### ACTION ITEM
Write the records out again, unchanged.

### RECORDS PROVIDED
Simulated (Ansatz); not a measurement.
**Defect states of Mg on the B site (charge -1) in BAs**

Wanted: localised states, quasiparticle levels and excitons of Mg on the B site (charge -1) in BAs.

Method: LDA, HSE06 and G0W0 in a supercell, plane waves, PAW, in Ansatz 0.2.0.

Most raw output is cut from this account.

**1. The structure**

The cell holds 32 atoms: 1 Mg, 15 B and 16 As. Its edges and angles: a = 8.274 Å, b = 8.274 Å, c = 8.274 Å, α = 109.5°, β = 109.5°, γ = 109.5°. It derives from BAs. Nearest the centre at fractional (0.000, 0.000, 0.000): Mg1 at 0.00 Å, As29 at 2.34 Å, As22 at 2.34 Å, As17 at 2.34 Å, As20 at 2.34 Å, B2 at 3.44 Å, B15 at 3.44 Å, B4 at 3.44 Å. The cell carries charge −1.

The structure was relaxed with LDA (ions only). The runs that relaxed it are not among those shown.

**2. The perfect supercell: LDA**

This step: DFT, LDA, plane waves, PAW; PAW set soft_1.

### RESPONSE
Simulated (Ansatz); not a measurement.
**Defect states of Mg on the B site (charge -1) in BAs**

Wanted: localised states, quasiparticle levels and excitons of Mg on the B site (charge -1) in BAs.

Method: LDA, HSE06 and G0W0 in a supercell, plane waves, PAW, in Ansatz 0.2.0.

Most raw output is cut from this account.

**1. The structure**

The cell holds 32 atoms: 1 Mg, 15 B and 16 As. Its edges and angles: a = 8.274 Å, b = 8.274 Å, c = 8.274 Å, α = 109.5°, β = 109.5°, γ = 109.5°. It derives from BAs. Nearest the centre at fractional (0.000, 0.000, 0.000): Mg1 at 0.00 Å, As29 at 2.34 Å, As22 at 2.34 Å, As17 at 2.34 Å, As20 at 2.34 Å, B2 at 3.44 Å, B15 at 3.44 Å, B4 at 3.44 Å. The cell carries charge −1.

The structure was relaxed with LDA (ions only). The runs that relaxed it are not among those shown.

**2. The perfect supercell: LDA**

This step: DFT, LDA, plane waves, PAW; PAW set soft_1.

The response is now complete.